─── STORED DATA ───
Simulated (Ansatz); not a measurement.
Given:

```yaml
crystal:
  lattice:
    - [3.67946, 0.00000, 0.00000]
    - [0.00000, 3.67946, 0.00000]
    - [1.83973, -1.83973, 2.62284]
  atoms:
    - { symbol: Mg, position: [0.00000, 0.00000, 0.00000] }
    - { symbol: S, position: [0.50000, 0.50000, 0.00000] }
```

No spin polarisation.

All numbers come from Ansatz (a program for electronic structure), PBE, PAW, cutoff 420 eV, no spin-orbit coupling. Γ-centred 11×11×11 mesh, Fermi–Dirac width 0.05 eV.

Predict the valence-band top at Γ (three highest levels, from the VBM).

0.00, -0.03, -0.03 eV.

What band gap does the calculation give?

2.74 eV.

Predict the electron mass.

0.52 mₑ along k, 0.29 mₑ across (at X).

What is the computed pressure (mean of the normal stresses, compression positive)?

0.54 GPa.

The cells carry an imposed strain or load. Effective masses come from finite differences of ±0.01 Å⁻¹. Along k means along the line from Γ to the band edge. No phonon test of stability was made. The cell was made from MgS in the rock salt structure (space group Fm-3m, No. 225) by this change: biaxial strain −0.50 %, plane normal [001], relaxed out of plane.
───

ACTIVITY
Copy out precisely the lines from the line with "All numbers come" to the line with "0.52 mₑ along k, 0.29 mₑ across (at X)." in the material above, including those two lines and omitting all the rest.

TASK RESPONSE
All numbers come from Ansatz (a program for electronic structure), PBE, PAW, cutoff 420 eV, no spin-orbit coupling. Γ-centred 11×11×11 mesh, Fermi–Dirac width 0.05 eV.

Predict the valence-band top at Γ (three highest levels, from the VBM).

0.00, -0.03, -0.03 eV.

What band gap does the calculation give?

2.74 eV.

Predict the electron mass.

0.52 mₑ along k, 0.29 mₑ across (at X).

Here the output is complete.